#### Requirement:
Your job is to copy the data that follows exactly, every line included.

#### Data excerpts:
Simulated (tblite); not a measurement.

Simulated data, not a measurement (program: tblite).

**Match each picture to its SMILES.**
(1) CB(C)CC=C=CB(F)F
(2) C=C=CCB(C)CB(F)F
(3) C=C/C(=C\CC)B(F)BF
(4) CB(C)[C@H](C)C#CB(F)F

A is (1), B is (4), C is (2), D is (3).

#### Written answer:
Simulated (tblite); not a measurement.

Simulated data, not a measurement (program: tblite).

**Match each picture to its SMILES.**
(1) CB(C)CC=C=CB(F)F
(2) C=C=CCB(C)CB(F)F
(3) C=C/C(=C\CC)B(F)BF
(4) CB(C)[C@H](C)C#CB(F)F

A is (1), B is (4), C is (2), D is (3).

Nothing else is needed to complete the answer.